> EXTRACTED RECORDS
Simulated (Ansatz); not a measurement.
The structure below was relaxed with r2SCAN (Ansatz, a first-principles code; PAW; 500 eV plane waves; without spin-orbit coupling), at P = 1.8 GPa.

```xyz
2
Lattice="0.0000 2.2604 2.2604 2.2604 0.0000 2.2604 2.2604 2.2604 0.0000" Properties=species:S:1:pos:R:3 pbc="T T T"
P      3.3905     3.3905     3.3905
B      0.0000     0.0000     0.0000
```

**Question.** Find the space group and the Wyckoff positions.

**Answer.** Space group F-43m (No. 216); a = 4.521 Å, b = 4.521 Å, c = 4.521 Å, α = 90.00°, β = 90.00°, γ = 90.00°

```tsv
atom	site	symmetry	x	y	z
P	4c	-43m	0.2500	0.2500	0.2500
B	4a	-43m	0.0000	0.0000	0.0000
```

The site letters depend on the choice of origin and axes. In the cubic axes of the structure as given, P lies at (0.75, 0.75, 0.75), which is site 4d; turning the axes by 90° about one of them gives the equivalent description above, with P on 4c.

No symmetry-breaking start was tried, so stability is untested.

> REQUIRED ACTION
Restate each line above word for word.

> ANSWER SECTION
Simulated (Ansatz); not a measurement.
The structure below was relaxed with r2SCAN (Ansatz, a first-principles code; PAW; 500 eV plane waves; without spin-orbit coupling), at P = 1.8 GPa.

```xyz
2
Lattice="0.0000 2.2604 2.2604 2.2604 0.0000 2.2604 2.2604 2.2604 0.0000" Properties=species:S:1:pos:R:3 pbc="T T T"
P      3.3905     3.3905     3.3905
B      0.0000     0.0000     0.0000
```

**Question.** Find the space group and the Wyckoff positions.

**Answer.** Space group F-43m (No. 216); a = 4.521 Å, b = 4.521 Å, c = 4.521 Å, α = 90.00°, β = 90.00°, γ = 90.00°

```tsv
atom	site	symmetry	x	y	z
P	4c	-43m	0.2500	0.2500	0.2500
B	4a	-43m	0.0000	0.0000	0.0000
```

The site letters depend on the choice of origin and axes. In the cubic axes of the structure as given, P lies at (0.75, 0.75, 0.75), which is site 4d; turning the axes by 90° about one of them gives the equivalent description above, with P on 4c.

No symmetry-breaking start was tried, so stability is untested.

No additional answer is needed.